Records supplied:
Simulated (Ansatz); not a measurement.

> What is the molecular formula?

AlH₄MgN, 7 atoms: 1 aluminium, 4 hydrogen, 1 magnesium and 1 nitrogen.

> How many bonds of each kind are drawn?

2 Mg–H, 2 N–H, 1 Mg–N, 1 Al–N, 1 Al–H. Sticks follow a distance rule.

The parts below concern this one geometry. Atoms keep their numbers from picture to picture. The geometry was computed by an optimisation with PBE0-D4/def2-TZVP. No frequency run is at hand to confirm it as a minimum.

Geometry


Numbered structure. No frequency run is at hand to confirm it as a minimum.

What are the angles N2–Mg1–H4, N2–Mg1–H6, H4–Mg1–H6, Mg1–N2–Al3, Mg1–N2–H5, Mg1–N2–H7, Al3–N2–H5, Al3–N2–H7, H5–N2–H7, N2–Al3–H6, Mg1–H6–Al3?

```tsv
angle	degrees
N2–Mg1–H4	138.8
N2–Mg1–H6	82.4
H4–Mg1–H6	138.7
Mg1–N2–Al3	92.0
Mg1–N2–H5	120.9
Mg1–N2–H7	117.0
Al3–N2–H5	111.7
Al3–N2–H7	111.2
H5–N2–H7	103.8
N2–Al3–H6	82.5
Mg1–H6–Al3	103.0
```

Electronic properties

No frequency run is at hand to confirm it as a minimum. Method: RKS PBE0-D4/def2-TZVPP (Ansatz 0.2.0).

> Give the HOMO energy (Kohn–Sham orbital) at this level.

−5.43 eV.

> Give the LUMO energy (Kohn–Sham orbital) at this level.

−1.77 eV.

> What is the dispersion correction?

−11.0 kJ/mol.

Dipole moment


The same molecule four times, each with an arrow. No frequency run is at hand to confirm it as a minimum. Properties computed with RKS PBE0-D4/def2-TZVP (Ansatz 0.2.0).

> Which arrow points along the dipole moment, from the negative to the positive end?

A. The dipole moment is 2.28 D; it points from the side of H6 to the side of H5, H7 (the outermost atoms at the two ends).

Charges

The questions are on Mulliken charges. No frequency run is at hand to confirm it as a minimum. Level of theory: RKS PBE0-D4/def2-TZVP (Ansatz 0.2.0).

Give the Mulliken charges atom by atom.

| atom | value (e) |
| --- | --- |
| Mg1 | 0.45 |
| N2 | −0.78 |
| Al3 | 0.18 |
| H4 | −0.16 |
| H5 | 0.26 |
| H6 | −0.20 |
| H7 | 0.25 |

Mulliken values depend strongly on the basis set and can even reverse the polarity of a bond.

Exercise:
Look at the material above and copy, word for word, its lines from the first through the one containing "Mg1 | 0.45 |".

Task response:
Simulated (Ansatz); not a measurement.

> What is the molecular formula?

AlH₄MgN, 7 atoms: 1 aluminium, 4 hydrogen, 1 magnesium and 1 nitrogen.

> How many bonds of each kind are drawn?

2 Mg–H, 2 N–H, 1 Mg–N, 1 Al–N, 1 Al–H. Sticks follow a distance rule.

The parts below concern this one geometry. Atoms keep their numbers from picture to picture. The geometry was computed by an optimisation with PBE0-D4/def2-TZVP. No frequency run is at hand to confirm it as a minimum.

Geometry


Numbered structure. No frequency run is at hand to confirm it as a minimum.

What are the angles N2–Mg1–H4, N2–Mg1–H6, H4–Mg1–H6, Mg1–N2–Al3, Mg1–N2–H5, Mg1–N2–H7, Al3–N2–H5, Al3–N2–H7, H5–N2–H7, N2–Al3–H6, Mg1–H6–Al3?

```tsv
angle	degrees
N2–Mg1–H4	138.8
N2–Mg1–H6	82.4
H4–Mg1–H6	138.7
Mg1–N2–Al3	92.0
Mg1–N2–H5	120.9
Mg1–N2–H7	117.0
Al3–N2–H5	111.7
Al3–N2–H7	111.2
H5–N2–H7	103.8
N2–Al3–H6	82.5
Mg1–H6–Al3	103.0
```

Electronic properties

No frequency run is at hand to confirm it as a minimum. Method: RKS PBE0-D4/def2-TZVPP (Ansatz 0.2.0).

> Give the HOMO energy (Kohn–Sham orbital) at this level.

−5.43 eV.

> Give the LUMO energy (Kohn–Sham orbital) at this level.

−1.77 eV.

> What is the dispersion correction?

−11.0 kJ/mol.

Dipole moment


The same molecule four times, each with an arrow. No frequency run is at hand to confirm it as a minimum. Properties computed with RKS PBE0-D4/def2-TZVP (Ansatz 0.2.0).

> Which arrow points along the dipole moment, from the negative to the positive end?

A. The dipole moment is 2.28 D; it points from the side of H6 to the side of H5, H7 (the outermost atoms at the two ends).

Charges

The questions are on Mulliken charges. No frequency run is at hand to confirm it as a minimum. Level of theory: RKS PBE0-D4/def2-TZVP (Ansatz 0.2.0).

Give the Mulliken charges atom by atom.

| atom | value (e) |
| --- | --- |
| Mg1 | 0.45 |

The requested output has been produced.